Exercise —
A word-for-word repetition of the records beneath this task is the expected answer.

Dataset —
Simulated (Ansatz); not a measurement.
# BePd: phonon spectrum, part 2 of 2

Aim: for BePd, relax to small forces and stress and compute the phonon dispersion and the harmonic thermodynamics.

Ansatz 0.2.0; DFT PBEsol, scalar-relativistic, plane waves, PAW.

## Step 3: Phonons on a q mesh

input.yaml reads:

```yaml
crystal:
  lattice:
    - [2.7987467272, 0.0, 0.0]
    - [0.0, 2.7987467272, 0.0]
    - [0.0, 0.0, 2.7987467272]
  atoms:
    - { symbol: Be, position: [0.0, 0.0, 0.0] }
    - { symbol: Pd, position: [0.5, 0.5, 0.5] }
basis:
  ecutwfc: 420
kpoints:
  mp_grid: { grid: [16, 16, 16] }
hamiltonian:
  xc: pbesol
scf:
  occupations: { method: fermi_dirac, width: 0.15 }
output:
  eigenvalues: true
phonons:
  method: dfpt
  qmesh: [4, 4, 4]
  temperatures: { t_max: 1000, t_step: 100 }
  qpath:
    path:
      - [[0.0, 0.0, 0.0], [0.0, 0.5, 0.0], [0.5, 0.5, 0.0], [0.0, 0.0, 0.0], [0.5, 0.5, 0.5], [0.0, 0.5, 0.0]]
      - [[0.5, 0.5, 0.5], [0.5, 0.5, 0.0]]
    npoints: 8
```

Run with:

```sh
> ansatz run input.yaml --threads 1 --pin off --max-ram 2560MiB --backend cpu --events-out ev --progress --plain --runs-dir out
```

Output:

Written response —
Simulated (Ansatz); not a measurement.
# BePd: phonon spectrum, part 2 of 2

Aim: for BePd, relax to small forces and stress and compute the phonon dispersion and the harmonic thermodynamics.

Ansatz 0.2.0; DFT PBEsol, scalar-relativistic, plane waves, PAW.

## Step 3: Phonons on a q mesh

input.yaml reads:

```yaml
crystal:
  lattice:
    - [2.7987467272, 0.0, 0.0]
    - [0.0, 2.7987467272, 0.0]
    - [0.0, 0.0, 2.7987467272]
  atoms:
    - { symbol: Be, position: [0.0, 0.0, 0.0] }
    - { symbol: Pd, position: [0.5, 0.5, 0.5] }
basis:
  ecutwfc: 420
kpoints:
  mp_grid: { grid: [16, 16, 16] }
hamiltonian:
  xc: pbesol
scf:
  occupations: { method: fermi_dirac, width: 0.15 }
output:
  eigenvalues: true
phonons:
  method: dfpt
  qmesh: [4, 4, 4]
  temperatures: { t_max: 1000, t_step: 100 }
  qpath:
    path:
      - [[0.0, 0.0, 0.0], [0.0, 0.5, 0.0], [0.5, 0.5, 0.0], [0.0, 0.0, 0.0], [0.5, 0.5, 0.5], [0.0, 0.5, 0.0]]
      - [[0.5, 0.5, 0.5], [0.5, 0.5, 0.0]]
    npoints: 8
```

Run with:

```sh
> ansatz run input.yaml --threads 1 --pin off --max-ram 2560MiB --backend cpu --events-out ev --progress --plain --runs-dir out
```

Output:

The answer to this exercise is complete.